-- Exercise --
Every record should be written out again in full, with no character altered.

Segment Start: Data provided

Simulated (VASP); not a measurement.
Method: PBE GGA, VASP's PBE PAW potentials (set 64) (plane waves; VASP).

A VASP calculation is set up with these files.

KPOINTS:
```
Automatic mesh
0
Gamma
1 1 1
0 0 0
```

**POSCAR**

Segment End: Data provided

-- Response area --
Simulated (VASP); not a measurement.
Method: PBE GGA, VASP's PBE PAW potentials (set 64) (plane waves; VASP).

A VASP calculation is set up with these files.

KPOINTS:
```
Automatic mesh
0
Gamma
1 1 1
0 0 0
```

**POSCAR**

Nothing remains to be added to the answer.